> [Activity]:
In your reply, reproduce the lines from the first one below to the line containing "Relaxed with PBEsol.", inclusive, exactly as they stand.

———
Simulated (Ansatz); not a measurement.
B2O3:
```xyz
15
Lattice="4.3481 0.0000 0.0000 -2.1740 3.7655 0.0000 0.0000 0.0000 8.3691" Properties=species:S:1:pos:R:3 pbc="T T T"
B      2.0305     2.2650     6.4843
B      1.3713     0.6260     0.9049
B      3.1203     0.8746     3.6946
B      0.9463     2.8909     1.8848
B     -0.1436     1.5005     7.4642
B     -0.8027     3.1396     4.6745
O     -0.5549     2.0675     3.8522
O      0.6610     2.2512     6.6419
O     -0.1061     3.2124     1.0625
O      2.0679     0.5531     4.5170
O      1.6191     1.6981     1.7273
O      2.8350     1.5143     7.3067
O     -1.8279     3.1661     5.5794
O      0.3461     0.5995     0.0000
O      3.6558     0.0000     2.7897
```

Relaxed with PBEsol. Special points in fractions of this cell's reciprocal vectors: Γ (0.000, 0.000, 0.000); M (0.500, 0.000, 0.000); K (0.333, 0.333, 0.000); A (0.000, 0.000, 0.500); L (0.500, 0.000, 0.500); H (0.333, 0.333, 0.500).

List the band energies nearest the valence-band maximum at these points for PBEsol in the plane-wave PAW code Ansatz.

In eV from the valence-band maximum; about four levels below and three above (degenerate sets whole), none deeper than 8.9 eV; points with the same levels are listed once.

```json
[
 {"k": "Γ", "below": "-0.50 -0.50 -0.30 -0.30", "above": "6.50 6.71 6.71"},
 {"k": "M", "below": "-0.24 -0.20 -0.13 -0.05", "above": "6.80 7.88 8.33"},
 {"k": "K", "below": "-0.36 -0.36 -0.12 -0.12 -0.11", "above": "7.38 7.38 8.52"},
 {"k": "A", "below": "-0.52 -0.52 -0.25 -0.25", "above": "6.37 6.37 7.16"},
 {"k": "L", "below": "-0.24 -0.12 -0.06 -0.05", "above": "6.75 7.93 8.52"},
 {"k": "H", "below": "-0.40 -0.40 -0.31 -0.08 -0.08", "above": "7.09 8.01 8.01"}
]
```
———

> [Result]:
Simulated (Ansatz); not a measurement.
B2O3:
```xyz
15
Lattice="4.3481 0.0000 0.0000 -2.1740 3.7655 0.0000 0.0000 0.0000 8.3691" Properties=species:S:1:pos:R:3 pbc="T T T"
B      2.0305     2.2650     6.4843
B      1.3713     0.6260     0.9049
B      3.1203     0.8746     3.6946
B      0.9463     2.8909     1.8848
B     -0.1436     1.5005     7.4642
B     -0.8027     3.1396     4.6745
O     -0.5549     2.0675     3.8522
O      0.6610     2.2512     6.6419
O     -0.1061     3.2124     1.0625
O      2.0679     0.5531     4.5170
O      1.6191     1.6981     1.7273
O      2.8350     1.5143     7.3067
O     -1.8279     3.1661     5.5794
O      0.3461     0.5995     0.0000
O      3.6558     0.0000     2.7897
```

Relaxed with PBEsol. Special points in fractions of this cell's reciprocal vectors: Γ (0.000, 0.000, 0.000); M (0.500, 0.000, 0.000); K (0.333, 0.333, 0.000); A (0.000, 0.000, 0.500); L (0.500, 0.000, 0.500); H (0.333, 0.333, 0.500).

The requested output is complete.